Please return, with no alterations, the lines below from the very first through the one that contains "It starts at".

### [INFORMATION]
======
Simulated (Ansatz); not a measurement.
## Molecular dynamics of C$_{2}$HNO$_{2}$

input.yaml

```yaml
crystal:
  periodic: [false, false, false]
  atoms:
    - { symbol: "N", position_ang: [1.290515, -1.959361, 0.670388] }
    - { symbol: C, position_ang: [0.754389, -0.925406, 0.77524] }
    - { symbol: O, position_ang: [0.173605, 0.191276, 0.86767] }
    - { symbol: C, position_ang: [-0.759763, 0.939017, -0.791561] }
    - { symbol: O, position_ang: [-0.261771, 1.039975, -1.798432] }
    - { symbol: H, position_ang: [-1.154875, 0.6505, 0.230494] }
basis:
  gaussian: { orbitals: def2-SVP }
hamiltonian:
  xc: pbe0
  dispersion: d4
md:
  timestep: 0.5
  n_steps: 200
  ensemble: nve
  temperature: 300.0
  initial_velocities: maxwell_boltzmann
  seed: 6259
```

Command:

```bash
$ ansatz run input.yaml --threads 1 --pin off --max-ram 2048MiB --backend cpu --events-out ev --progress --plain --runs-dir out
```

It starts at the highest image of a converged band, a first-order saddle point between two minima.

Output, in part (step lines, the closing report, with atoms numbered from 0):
======

### [TASK SOLUTION]
Simulated (Ansatz); not a measurement.
## Molecular dynamics of C$_{2}$HNO$_{2}$

input.yaml

```yaml
crystal:
  periodic: [false, false, false]
  atoms:
    - { symbol: "N", position_ang: [1.290515, -1.959361, 0.670388] }
    - { symbol: C, position_ang: [0.754389, -0.925406, 0.77524] }
    - { symbol: O, position_ang: [0.173605, 0.191276, 0.86767] }
    - { symbol: C, position_ang: [-0.759763, 0.939017, -0.791561] }
    - { symbol: O, position_ang: [-0.261771, 1.039975, -1.798432] }
    - { symbol: H, position_ang: [-1.154875, 0.6505, 0.230494] }
basis:
  gaussian: { orbitals: def2-SVP }
hamiltonian:
  xc: pbe0
  dispersion: d4
md:
  timestep: 0.5
  n_steps: 200
  ensemble: nve
  temperature: 300.0
  initial_velocities: maxwell_boltzmann
  seed: 6259
```

Command:

```bash
$ ansatz run input.yaml --threads 1 --pin off --max-ram 2048MiB --backend cpu --events-out ev --progress --plain --runs-dir out
```

It starts at the highest image of a converged band, a first-order saddle point between two minima.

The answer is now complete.